*** Dataset

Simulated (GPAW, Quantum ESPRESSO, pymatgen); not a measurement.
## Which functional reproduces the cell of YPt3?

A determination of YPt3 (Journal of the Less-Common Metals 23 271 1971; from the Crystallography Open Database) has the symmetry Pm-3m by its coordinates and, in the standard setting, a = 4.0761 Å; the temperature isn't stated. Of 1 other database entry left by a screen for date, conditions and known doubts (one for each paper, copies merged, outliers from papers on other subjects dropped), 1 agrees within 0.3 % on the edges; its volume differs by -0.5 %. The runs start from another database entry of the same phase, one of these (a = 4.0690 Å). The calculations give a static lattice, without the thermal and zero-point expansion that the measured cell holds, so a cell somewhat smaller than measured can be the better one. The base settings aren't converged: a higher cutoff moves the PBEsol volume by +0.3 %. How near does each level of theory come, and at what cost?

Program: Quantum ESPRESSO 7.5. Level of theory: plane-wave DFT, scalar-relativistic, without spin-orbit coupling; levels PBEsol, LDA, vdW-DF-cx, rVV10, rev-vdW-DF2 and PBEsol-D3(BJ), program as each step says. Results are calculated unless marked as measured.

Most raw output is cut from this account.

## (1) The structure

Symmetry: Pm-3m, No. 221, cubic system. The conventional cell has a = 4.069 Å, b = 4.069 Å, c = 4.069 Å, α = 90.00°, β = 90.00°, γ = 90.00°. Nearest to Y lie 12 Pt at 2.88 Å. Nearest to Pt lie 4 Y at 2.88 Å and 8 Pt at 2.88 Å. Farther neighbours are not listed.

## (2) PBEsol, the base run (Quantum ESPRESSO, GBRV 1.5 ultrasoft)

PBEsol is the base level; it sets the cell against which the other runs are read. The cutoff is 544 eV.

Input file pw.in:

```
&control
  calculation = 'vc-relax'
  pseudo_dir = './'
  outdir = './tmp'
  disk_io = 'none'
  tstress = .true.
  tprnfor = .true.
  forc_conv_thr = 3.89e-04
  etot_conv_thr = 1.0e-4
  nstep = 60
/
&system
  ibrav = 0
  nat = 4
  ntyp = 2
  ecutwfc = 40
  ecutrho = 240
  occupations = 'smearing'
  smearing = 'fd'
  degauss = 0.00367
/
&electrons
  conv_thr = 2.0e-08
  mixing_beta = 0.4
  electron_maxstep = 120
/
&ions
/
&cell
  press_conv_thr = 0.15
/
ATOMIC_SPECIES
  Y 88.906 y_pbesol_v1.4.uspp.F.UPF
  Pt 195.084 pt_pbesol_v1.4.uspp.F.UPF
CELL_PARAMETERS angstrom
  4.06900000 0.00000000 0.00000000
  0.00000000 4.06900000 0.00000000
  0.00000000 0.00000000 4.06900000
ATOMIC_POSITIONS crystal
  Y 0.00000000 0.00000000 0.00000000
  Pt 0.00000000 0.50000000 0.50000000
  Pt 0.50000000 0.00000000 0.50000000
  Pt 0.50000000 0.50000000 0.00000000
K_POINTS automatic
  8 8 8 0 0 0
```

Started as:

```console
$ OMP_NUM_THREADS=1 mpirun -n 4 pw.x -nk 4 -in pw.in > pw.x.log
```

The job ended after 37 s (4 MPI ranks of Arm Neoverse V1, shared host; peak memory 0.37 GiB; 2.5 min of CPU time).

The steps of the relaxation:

******

__Required action__. Repeat only the lines above, from the first line of the entries through the line that contains "A determination of", including both ends.

__Response__.
Simulated (GPAW, Quantum ESPRESSO, pymatgen); not a measurement.
## Which functional reproduces the cell of YPt3?

A determination of YPt3 (Journal of the Less-Common Metals 23 271 1971; from the Crystallography Open Database) has the symmetry Pm-3m by its coordinates and, in the standard setting, a = 4.0761 Å; the temperature isn't stated. Of 1 other database entry left by a screen for date, conditions and known doubts (one for each paper, copies merged, outliers from papers on other subjects dropped), 1 agrees within 0.3 % on the edges; its volume differs by -0.5 %. The runs start from another database entry of the same phase, one of these (a = 4.0690 Å). The calculations give a static lattice, without the thermal and zero-point expansion that the measured cell holds, so a cell somewhat smaller than measured can be the better one. The base settings aren't converged: a higher cutoff moves the PBEsol volume by +0.3 %. How near does each level of theory come, and at what cost?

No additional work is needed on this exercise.